= WORK ORDER =
Beginning with the first line, transcribe the entries below exactly through the line containing "# Calculated gradients", inclusive.

[[ AVAILABLE DATA, beginning ]]

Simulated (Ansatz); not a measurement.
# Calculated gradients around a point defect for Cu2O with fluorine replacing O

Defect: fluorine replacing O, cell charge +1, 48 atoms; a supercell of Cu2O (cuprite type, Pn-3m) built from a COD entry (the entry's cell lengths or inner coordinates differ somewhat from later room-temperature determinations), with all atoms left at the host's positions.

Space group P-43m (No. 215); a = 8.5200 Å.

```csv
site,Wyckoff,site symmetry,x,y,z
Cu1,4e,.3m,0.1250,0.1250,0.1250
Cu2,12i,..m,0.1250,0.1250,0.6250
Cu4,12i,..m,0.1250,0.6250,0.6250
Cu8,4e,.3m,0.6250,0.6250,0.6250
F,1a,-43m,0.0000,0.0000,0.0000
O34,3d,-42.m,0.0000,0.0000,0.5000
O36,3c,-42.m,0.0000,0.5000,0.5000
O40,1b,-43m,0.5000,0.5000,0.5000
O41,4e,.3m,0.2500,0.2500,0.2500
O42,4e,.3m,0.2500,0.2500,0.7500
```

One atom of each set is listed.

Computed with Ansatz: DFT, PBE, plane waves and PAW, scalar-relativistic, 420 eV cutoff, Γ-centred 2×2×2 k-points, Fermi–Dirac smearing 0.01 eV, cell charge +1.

[[ AVAILABLE DATA, end ]]

= RESPONSE AREA =
Simulated (Ansatz); not a measurement.
# Calculated gradients around a point defect for Cu2O with fluorine replacing O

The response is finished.